═════ EXTRACTED MATERIAL ═════
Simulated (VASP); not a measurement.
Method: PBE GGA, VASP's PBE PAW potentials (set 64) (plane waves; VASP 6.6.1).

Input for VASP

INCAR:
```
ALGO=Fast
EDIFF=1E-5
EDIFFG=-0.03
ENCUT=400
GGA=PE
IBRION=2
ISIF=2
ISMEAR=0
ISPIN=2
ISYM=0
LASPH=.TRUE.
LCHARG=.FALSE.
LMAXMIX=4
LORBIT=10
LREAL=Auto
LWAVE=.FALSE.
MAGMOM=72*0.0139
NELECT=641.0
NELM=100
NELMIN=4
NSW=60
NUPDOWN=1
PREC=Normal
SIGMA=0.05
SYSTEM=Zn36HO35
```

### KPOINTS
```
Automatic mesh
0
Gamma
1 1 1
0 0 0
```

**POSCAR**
═════

The answer must be an exact copy of every record above.

Simulated (VASP); not a measurement.
Method: PBE GGA, VASP's PBE PAW potentials (set 64) (plane waves; VASP 6.6.1).

Input for VASP

INCAR:
```
ALGO=Fast
EDIFF=1E-5
EDIFFG=-0.03
ENCUT=400
GGA=PE
IBRION=2
ISIF=2
ISMEAR=0
ISPIN=2
ISYM=0
LASPH=.TRUE.
LCHARG=.FALSE.
LMAXMIX=4
LORBIT=10
LREAL=Auto
LWAVE=.FALSE.
MAGMOM=72*0.0139
NELECT=641.0
NELM=100
NELMIN=4
NSW=60
NUPDOWN=1
PREC=Normal
SIGMA=0.05
SYSTEM=Zn36HO35
```

### KPOINTS
```
Automatic mesh
0
Gamma
1 1 1
0 0 0
```

**POSCAR**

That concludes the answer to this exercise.